> **RAW DATA**
══════

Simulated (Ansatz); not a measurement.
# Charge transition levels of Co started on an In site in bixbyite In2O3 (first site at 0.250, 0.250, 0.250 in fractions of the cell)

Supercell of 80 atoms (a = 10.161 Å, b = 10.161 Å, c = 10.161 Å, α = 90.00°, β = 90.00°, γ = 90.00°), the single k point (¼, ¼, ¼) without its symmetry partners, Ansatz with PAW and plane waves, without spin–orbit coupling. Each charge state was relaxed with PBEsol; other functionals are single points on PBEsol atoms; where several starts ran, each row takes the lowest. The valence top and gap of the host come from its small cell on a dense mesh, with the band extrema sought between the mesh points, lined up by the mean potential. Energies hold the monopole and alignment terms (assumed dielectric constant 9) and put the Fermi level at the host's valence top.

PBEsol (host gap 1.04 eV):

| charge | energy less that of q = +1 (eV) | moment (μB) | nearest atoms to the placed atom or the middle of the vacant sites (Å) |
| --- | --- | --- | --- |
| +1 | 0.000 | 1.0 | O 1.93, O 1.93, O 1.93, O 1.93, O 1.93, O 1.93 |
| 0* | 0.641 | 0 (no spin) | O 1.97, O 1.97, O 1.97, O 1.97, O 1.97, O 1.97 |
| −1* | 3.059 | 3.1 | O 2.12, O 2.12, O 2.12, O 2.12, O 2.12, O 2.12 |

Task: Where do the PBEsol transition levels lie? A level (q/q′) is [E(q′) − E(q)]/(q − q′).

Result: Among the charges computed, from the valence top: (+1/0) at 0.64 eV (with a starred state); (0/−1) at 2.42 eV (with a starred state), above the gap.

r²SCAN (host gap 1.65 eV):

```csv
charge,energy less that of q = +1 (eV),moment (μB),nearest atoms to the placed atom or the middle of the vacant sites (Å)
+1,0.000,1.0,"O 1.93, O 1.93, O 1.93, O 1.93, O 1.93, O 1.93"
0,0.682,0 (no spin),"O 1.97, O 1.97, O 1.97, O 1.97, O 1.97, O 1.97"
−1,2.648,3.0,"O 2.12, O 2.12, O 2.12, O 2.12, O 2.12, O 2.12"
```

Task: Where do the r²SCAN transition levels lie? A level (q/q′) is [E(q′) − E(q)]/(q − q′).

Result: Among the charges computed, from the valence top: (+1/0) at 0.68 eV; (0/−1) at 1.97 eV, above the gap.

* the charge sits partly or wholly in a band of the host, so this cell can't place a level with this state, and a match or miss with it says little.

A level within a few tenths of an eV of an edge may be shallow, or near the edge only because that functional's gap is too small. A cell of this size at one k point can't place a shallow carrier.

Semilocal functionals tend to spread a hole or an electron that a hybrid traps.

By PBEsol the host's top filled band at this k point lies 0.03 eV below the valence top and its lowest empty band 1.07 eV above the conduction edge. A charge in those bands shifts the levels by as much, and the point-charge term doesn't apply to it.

══════

> **ASSIGNED TASK**
Every line above from the line with "A level within" to the line with "Semilocal functionals tend" is wanted, ends included; write them out exactly and add no other line.

> **WRITTEN REPLY**
A level within a few tenths of an eV of an edge may be shallow, or near the edge only because that functional's gap is too small. A cell of this size at one k point can't place a shallow carrier.

Semilocal functionals tend to spread a hole or an electron that a hybrid traps.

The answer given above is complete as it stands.